#### SUPPLIED DATA:
___

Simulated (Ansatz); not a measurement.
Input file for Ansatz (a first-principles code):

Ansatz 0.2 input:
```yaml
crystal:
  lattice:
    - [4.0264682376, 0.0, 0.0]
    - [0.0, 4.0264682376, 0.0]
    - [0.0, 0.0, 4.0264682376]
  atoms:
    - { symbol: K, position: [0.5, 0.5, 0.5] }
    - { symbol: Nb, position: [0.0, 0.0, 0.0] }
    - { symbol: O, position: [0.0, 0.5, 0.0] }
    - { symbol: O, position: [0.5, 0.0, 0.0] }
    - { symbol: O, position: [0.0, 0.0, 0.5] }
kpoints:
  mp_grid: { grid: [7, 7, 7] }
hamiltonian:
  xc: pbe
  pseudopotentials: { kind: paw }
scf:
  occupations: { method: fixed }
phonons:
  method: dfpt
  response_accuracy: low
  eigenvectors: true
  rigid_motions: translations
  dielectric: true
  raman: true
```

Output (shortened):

___

#### WORK TASK:
Each line of the data above needs to be returned exactly.

#### TASK RESULT:
Simulated (Ansatz); not a measurement.
Input file for Ansatz (a first-principles code):

Ansatz 0.2 input:
```yaml
crystal:
  lattice:
    - [4.0264682376, 0.0, 0.0]
    - [0.0, 4.0264682376, 0.0]
    - [0.0, 0.0, 4.0264682376]
  atoms:
    - { symbol: K, position: [0.5, 0.5, 0.5] }
    - { symbol: Nb, position: [0.0, 0.0, 0.0] }
    - { symbol: O, position: [0.0, 0.5, 0.0] }
    - { symbol: O, position: [0.5, 0.0, 0.0] }
    - { symbol: O, position: [0.0, 0.0, 0.5] }
kpoints:
  mp_grid: { grid: [7, 7, 7] }
hamiltonian:
  xc: pbe
  pseudopotentials: { kind: paw }
scf:
  occupations: { method: fixed }
phonons:
  method: dfpt
  response_accuracy: low
  eigenvectors: true
  rigid_motions: translations
  dielectric: true
  raman: true
```

Output (shortened):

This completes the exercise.